_Activity_: Your job is to set down the listing again exactly as it stands.

_Source data_:

.....

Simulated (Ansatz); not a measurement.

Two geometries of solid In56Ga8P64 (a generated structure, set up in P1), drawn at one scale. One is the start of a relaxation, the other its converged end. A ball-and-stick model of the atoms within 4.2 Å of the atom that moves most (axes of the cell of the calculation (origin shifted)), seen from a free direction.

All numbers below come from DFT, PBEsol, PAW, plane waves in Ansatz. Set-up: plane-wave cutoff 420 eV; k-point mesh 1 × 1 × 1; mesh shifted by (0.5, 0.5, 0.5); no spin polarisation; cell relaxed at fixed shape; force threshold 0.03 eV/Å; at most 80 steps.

.....

_Task result_:
Simulated (Ansatz); not a measurement.

Two geometries of solid In56Ga8P64 (a generated structure, set up in P1), drawn at one scale. One is the start of a relaxation, the other its converged end. A ball-and-stick model of the atoms within 4.2 Å of the atom that moves most (axes of the cell of the calculation (origin shifted)), seen from a free direction.

All numbers below come from DFT, PBEsol, PAW, plane waves in Ansatz. Set-up: plane-wave cutoff 420 eV; k-point mesh 1 × 1 × 1; mesh shifted by (0.5, 0.5, 0.5); no spin polarisation; cell relaxed at fixed shape; force threshold 0.03 eV/Å; at most 80 steps.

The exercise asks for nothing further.